- [The data]:
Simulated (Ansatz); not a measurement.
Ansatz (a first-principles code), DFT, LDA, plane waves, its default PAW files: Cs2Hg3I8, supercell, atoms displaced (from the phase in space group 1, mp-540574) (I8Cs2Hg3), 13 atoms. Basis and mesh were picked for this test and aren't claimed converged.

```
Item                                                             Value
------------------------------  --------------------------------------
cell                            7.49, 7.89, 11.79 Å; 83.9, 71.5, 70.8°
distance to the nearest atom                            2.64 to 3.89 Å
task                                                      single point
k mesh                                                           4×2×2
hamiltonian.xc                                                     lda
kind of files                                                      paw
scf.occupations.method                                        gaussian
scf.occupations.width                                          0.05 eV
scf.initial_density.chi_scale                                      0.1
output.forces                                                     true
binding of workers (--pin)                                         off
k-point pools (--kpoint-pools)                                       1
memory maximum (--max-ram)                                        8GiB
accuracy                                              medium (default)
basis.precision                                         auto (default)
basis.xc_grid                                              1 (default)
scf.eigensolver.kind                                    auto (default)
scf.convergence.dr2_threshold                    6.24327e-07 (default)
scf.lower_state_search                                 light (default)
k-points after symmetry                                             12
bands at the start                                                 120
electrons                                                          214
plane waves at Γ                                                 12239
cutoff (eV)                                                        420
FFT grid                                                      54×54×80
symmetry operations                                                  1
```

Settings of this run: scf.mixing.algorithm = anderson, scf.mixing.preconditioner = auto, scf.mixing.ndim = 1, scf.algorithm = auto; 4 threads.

- [Task item]: Word for word, reproduce the lines of the listing from the first one through the line containing "Ansatz (a first-principles", and no more.

- [Task result]:
Simulated (Ansatz); not a measurement.
Ansatz (a first-principles code), DFT, LDA, plane waves, its default PAW files: Cs2Hg3I8, supercell, atoms displaced (from the phase in space group 1, mp-540574) (I8Cs2Hg3), 13 atoms. Basis and mesh were picked for this test and aren't claimed converged.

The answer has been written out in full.